▸ **Action item**:
The response should be a precise copy of every entry.

▸ **Record excerpts**:
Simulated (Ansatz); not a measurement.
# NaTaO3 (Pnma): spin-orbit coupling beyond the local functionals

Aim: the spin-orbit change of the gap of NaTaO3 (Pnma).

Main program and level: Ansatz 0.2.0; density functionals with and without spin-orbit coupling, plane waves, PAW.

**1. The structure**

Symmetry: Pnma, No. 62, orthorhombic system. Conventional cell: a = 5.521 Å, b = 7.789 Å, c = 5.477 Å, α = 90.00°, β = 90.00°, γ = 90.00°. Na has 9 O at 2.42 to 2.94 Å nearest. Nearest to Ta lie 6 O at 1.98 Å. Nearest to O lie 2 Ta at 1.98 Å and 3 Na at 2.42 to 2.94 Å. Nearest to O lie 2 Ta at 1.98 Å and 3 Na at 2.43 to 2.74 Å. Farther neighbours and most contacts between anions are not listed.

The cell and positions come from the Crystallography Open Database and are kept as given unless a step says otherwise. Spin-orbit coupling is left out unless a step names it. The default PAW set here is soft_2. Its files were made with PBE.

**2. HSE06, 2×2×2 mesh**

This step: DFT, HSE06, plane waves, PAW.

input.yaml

▸ **Answer space**:
Simulated (Ansatz); not a measurement.
# NaTaO3 (Pnma): spin-orbit coupling beyond the local functionals

Aim: the spin-orbit change of the gap of NaTaO3 (Pnma).

Main program and level: Ansatz 0.2.0; density functionals with and without spin-orbit coupling, plane waves, PAW.

**1. The structure**

Symmetry: Pnma, No. 62, orthorhombic system. Conventional cell: a = 5.521 Å, b = 7.789 Å, c = 5.477 Å, α = 90.00°, β = 90.00°, γ = 90.00°. Na has 9 O at 2.42 to 2.94 Å nearest. Nearest to Ta lie 6 O at 1.98 Å. Nearest to O lie 2 Ta at 1.98 Å and 3 Na at 2.42 to 2.94 Å. Nearest to O lie 2 Ta at 1.98 Å and 3 Na at 2.43 to 2.74 Å. Farther neighbours and most contacts between anions are not listed.

The cell and positions come from the Crystallography Open Database and are kept as given unless a step says otherwise. Spin-orbit coupling is left out unless a step names it. The default PAW set here is soft_2. Its files were made with PBE.

**2. HSE06, 2×2×2 mesh**

This step: DFT, HSE06, plane waves, PAW.

input.yaml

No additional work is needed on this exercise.